§ **REQUIREMENT**: In the listing beneath this line, copy exactly the lines starting with the one containing "(1) Order these" and going on through the one containing "(1) A (1.25".

*** Opening MATERIAL PROVIDED ***

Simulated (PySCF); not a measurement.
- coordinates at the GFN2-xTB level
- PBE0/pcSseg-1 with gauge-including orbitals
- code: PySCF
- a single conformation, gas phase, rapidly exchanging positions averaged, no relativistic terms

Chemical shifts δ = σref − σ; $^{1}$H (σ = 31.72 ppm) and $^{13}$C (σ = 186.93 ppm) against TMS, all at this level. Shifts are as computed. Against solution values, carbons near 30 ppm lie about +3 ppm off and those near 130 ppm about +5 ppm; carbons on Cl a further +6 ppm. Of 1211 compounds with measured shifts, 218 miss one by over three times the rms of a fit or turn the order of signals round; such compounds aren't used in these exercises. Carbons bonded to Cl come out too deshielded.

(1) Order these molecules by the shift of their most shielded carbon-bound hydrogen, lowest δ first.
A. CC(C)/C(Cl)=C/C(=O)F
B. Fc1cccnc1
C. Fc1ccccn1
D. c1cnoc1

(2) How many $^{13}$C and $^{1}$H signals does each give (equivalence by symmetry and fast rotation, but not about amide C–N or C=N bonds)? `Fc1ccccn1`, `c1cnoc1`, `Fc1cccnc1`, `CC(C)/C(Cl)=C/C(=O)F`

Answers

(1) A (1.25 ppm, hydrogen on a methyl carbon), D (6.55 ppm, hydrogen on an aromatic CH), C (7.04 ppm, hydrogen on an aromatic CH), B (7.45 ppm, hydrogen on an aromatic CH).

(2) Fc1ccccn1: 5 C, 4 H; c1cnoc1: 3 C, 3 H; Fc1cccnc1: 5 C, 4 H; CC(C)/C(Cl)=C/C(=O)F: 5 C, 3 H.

*** Closing MATERIAL PROVIDED ***

§ **WRITTEN REPLY**:
(1) Order these molecules by the shift of their most shielded carbon-bound hydrogen, lowest δ first.
A. CC(C)/C(Cl)=C/C(=O)F
B. Fc1cccnc1
C. Fc1ccccn1
D. c1cnoc1

(2) How many $^{13}$C and $^{1}$H signals does each give (equivalence by symmetry and fast rotation, but not about amide C–N or C=N bonds)? `Fc1ccccn1`, `c1cnoc1`, `Fc1cccnc1`, `CC(C)/C(Cl)=C/C(=O)F`

Answers

(1) A (1.25 ppm, hydrogen on a methyl carbon), D (6.55 ppm, hydrogen on an aromatic CH), C (7.04 ppm, hydrogen on an aromatic CH), B (7.45 ppm, hydrogen on an aromatic CH).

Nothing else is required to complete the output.